#### WORK ORDER:
Retyping the records exactly, down to the last line, is the whole job.

====== GIVEN ENTRIES ======

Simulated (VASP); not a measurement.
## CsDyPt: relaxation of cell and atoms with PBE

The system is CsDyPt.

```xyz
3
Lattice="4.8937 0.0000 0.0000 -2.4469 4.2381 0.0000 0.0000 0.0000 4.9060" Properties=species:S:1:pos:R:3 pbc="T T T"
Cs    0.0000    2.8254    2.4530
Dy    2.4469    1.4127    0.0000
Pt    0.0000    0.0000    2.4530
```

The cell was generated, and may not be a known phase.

======

#### EXERCISE OUTPUT:
Simulated (VASP); not a measurement.
## CsDyPt: relaxation of cell and atoms with PBE

The system is CsDyPt.

```xyz
3
Lattice="4.8937 0.0000 0.0000 -2.4469 4.2381 0.0000 0.0000 0.0000 4.9060" Properties=species:S:1:pos:R:3 pbc="T T T"
Cs    0.0000    2.8254    2.4530
Dy    2.4469    1.4127    0.0000
Pt    0.0000    0.0000    2.4530
```

The cell was generated, and may not be a known phase.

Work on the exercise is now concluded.